- **Recorded information**:
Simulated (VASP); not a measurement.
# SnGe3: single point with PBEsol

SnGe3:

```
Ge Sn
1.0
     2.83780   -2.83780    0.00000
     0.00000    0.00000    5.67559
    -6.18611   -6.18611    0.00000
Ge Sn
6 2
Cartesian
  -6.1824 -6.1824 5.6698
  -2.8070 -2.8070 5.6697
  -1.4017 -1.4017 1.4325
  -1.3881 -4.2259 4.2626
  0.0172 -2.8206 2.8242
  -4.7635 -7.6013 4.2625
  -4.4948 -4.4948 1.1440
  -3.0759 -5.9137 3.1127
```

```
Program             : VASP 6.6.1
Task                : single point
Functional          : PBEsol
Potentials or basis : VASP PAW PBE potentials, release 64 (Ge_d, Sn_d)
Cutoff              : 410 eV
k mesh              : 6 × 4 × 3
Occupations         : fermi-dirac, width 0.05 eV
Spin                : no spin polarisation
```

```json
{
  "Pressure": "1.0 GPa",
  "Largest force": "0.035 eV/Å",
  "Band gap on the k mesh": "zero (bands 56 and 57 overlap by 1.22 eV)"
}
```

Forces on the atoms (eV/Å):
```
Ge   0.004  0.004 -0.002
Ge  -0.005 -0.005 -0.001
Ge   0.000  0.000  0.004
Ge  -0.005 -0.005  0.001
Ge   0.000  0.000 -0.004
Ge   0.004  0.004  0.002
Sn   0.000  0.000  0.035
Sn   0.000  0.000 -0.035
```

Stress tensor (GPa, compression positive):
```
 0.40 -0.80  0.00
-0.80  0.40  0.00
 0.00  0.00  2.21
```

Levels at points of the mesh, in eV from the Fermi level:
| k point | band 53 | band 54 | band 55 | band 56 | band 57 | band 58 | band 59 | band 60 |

- **Work task**: Could you reproduce all of the material above, exactly as it reads?

- **Worked solution**:
Simulated (VASP); not a measurement.
# SnGe3: single point with PBEsol

SnGe3:

```
Ge Sn
1.0
     2.83780   -2.83780    0.00000
     0.00000    0.00000    5.67559
    -6.18611   -6.18611    0.00000
Ge Sn
6 2
Cartesian
  -6.1824 -6.1824 5.6698
  -2.8070 -2.8070 5.6697
  -1.4017 -1.4017 1.4325
  -1.3881 -4.2259 4.2626
  0.0172 -2.8206 2.8242
  -4.7635 -7.6013 4.2625
  -4.4948 -4.4948 1.1440
  -3.0759 -5.9137 3.1127
```

```
Program             : VASP 6.6.1
Task                : single point
Functional          : PBEsol
Potentials or basis : VASP PAW PBE potentials, release 64 (Ge_d, Sn_d)
Cutoff              : 410 eV
k mesh              : 6 × 4 × 3
Occupations         : fermi-dirac, width 0.05 eV
Spin                : no spin polarisation
```

```json
{
  "Pressure": "1.0 GPa",
  "Largest force": "0.035 eV/Å",
  "Band gap on the k mesh": "zero (bands 56 and 57 overlap by 1.22 eV)"
}
```

Forces on the atoms (eV/Å):
```
Ge   0.004  0.004 -0.002
Ge  -0.005 -0.005 -0.001
Ge   0.000  0.000  0.004
Ge  -0.005 -0.005  0.001
Ge   0.000  0.000 -0.004
Ge   0.004  0.004  0.002
Sn   0.000  0.000  0.035
Sn   0.000  0.000 -0.035
```

Stress tensor (GPa, compression positive):
```
 0.40 -0.80  0.00
-0.80  0.40  0.00
 0.00  0.00  2.21
```

Levels at points of the mesh, in eV from the Fermi level:
| k point | band 53 | band 54 | band 55 | band 56 | band 57 | band 58 | band 59 | band 60 |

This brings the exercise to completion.